:: Assigned task ::
Lines from the start of the data through the line containing "Two diagonal components" must be given again exactly. Leave the others out.

───── Data extracts ─────

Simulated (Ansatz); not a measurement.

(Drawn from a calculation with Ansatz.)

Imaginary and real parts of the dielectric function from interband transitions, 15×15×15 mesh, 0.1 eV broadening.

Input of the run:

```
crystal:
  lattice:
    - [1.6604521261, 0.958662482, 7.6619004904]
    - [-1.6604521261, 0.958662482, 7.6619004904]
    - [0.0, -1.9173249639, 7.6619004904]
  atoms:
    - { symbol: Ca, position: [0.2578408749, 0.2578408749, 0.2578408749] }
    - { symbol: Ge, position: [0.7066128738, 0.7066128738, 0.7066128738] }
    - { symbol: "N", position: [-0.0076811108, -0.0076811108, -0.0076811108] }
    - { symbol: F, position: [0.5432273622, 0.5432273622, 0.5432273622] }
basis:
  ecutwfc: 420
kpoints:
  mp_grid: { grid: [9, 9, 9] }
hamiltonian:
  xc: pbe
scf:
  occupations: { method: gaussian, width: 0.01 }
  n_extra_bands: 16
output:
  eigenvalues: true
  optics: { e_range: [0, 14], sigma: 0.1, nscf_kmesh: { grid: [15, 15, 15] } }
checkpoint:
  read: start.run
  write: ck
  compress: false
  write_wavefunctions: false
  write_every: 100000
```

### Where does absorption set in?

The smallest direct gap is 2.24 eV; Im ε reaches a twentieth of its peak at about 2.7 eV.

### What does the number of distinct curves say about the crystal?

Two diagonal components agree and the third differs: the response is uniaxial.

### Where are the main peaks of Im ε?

─────

:: Task solution ::
Simulated (Ansatz); not a measurement.

(Drawn from a calculation with Ansatz.)

Imaginary and real parts of the dielectric function from interband transitions, 15×15×15 mesh, 0.1 eV broadening.

Input of the run:

```
crystal:
  lattice:
    - [1.6604521261, 0.958662482, 7.6619004904]
    - [-1.6604521261, 0.958662482, 7.6619004904]
    - [0.0, -1.9173249639, 7.6619004904]
  atoms:
    - { symbol: Ca, position: [0.2578408749, 0.2578408749, 0.2578408749] }
    - { symbol: Ge, position: [0.7066128738, 0.7066128738, 0.7066128738] }
    - { symbol: "N", position: [-0.0076811108, -0.0076811108, -0.0076811108] }
    - { symbol: F, position: [0.5432273622, 0.5432273622, 0.5432273622] }
basis:
  ecutwfc: 420
kpoints:
  mp_grid: { grid: [9, 9, 9] }
hamiltonian:
  xc: pbe
scf:
  occupations: { method: gaussian, width: 0.01 }
  n_extra_bands: 16
output:
  eigenvalues: true
  optics: { e_range: [0, 14], sigma: 0.1, nscf_kmesh: { grid: [15, 15, 15] } }
checkpoint:
  read: start.run
  write: ck
  compress: false
  write_wavefunctions: false
  write_every: 100000
```

### Where does absorption set in?

The smallest direct gap is 2.24 eV; Im ε reaches a twentieth of its peak at about 2.7 eV.

### What does the number of distinct curves say about the crystal?

Two diagonal components agree and the third differs: the response is uniaxial.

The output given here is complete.